◆ WORK ORDER: Retype only the lines at the head of the records, first through the one with "The calculation used", exactly as written.

◆ GIVEN DATA:
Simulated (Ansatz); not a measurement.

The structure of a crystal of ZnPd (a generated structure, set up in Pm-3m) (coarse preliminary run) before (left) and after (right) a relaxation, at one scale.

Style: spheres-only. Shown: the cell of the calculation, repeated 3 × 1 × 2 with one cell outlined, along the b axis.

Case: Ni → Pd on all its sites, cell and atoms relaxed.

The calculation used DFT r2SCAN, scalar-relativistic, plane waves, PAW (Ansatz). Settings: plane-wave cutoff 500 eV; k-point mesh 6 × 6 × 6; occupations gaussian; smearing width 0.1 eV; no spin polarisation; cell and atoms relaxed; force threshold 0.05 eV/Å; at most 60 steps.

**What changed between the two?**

◆ RESPONSE:
Simulated (Ansatz); not a measurement.

The structure of a crystal of ZnPd (a generated structure, set up in Pm-3m) (coarse preliminary run) before (left) and after (right) a relaxation, at one scale.

Style: spheres-only. Shown: the cell of the calculation, repeated 3 × 1 × 2 with one cell outlined, along the b axis.

Case: Ni → Pd on all its sites, cell and atoms relaxed.

The calculation used DFT r2SCAN, scalar-relativistic, plane waves, PAW (Ansatz). Settings: plane-wave cutoff 500 eV; k-point mesh 6 × 6 × 6; occupations gaussian; smearing width 0.1 eV; no spin polarisation; cell and atoms relaxed; force threshold 0.05 eV/Å; at most 60 steps.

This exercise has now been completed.